(INPUT DATA Opens)

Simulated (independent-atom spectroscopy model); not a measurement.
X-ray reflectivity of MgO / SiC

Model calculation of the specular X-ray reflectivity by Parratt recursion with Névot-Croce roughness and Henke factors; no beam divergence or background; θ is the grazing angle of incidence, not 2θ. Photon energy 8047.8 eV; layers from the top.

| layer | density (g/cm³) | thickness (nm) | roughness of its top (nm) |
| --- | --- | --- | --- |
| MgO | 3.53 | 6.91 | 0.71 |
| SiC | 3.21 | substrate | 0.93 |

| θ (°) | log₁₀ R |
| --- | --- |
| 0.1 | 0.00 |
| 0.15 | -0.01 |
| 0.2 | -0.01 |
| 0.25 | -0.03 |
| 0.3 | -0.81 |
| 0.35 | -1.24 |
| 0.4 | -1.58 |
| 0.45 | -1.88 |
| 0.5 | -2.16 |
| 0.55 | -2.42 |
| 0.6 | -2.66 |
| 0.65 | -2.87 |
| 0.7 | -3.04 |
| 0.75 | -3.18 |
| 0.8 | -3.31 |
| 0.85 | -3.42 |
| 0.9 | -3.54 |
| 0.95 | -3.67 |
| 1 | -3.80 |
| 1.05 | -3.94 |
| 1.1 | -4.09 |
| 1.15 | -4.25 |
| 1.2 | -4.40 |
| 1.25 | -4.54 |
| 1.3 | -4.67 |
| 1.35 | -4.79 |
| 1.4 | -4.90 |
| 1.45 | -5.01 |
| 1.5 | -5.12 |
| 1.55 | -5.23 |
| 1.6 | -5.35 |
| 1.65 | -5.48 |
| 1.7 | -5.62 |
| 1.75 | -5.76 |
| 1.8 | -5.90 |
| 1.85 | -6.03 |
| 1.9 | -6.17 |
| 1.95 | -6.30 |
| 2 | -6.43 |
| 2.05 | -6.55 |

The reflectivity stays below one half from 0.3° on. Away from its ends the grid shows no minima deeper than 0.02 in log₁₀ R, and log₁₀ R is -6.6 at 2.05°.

(INPUT DATA Closes)

◆ REQUIRED ACTION ◆
Every line from the first entry to the line containing "0.65 | -2.87 |" should be transcribed exactly, and nothing beyond it.

◆ SOLUTION ◆
Simulated (independent-atom spectroscopy model); not a measurement.
X-ray reflectivity of MgO / SiC

Model calculation of the specular X-ray reflectivity by Parratt recursion with Névot-Croce roughness and Henke factors; no beam divergence or background; θ is the grazing angle of incidence, not 2θ. Photon energy 8047.8 eV; layers from the top.

| layer | density (g/cm³) | thickness (nm) | roughness of its top (nm) |
| --- | --- | --- | --- |
| MgO | 3.53 | 6.91 | 0.71 |
| SiC | 3.21 | substrate | 0.93 |

| θ (°) | log₁₀ R |
| --- | --- |
| 0.1 | 0.00 |
| 0.15 | -0.01 |
| 0.2 | -0.01 |
| 0.25 | -0.03 |
| 0.3 | -0.81 |
| 0.35 | -1.24 |
| 0.4 | -1.58 |
| 0.45 | -1.88 |
| 0.5 | -2.16 |
| 0.55 | -2.42 |
| 0.6 | -2.66 |
| 0.65 | -2.87 |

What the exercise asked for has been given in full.